* [Requirement] Set down, exactly as written, every line from the top of the records below to the line containing "### 2. Geometry, PBEsol", both ends included, and no others.

* [Supplied data]
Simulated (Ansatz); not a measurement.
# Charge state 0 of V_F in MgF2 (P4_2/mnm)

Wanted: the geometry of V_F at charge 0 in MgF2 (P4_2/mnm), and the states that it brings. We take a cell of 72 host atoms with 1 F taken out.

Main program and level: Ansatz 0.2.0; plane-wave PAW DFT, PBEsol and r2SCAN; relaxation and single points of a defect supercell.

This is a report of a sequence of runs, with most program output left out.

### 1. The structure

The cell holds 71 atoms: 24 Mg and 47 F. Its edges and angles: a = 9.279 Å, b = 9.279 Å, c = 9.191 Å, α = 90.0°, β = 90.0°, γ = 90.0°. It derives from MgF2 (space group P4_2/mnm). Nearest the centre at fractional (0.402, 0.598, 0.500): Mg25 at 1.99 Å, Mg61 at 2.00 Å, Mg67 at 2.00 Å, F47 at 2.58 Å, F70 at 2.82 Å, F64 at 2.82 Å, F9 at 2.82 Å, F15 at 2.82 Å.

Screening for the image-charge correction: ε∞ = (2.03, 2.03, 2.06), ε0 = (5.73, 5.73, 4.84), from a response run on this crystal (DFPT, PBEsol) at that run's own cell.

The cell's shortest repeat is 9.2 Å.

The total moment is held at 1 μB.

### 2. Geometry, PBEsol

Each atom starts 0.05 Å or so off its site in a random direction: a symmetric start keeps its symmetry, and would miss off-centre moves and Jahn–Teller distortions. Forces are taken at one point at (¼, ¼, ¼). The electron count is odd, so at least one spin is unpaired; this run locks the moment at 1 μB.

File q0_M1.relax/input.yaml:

* [Exercise solution]
Simulated (Ansatz); not a measurement.
# Charge state 0 of V_F in MgF2 (P4_2/mnm)

Wanted: the geometry of V_F at charge 0 in MgF2 (P4_2/mnm), and the states that it brings. We take a cell of 72 host atoms with 1 F taken out.

Main program and level: Ansatz 0.2.0; plane-wave PAW DFT, PBEsol and r2SCAN; relaxation and single points of a defect supercell.

This is a report of a sequence of runs, with most program output left out.

### 1. The structure

The cell holds 71 atoms: 24 Mg and 47 F. Its edges and angles: a = 9.279 Å, b = 9.279 Å, c = 9.191 Å, α = 90.0°, β = 90.0°, γ = 90.0°. It derives from MgF2 (space group P4_2/mnm). Nearest the centre at fractional (0.402, 0.598, 0.500): Mg25 at 1.99 Å, Mg61 at 2.00 Å, Mg67 at 2.00 Å, F47 at 2.58 Å, F70 at 2.82 Å, F64 at 2.82 Å, F9 at 2.82 Å, F15 at 2.82 Å.

Screening for the image-charge correction: ε∞ = (2.03, 2.03, 2.06), ε0 = (5.73, 5.73, 4.84), from a response run on this crystal (DFPT, PBEsol) at that run's own cell.

The cell's shortest repeat is 9.2 Å.

The total moment is held at 1 μB.

### 2. Geometry, PBEsol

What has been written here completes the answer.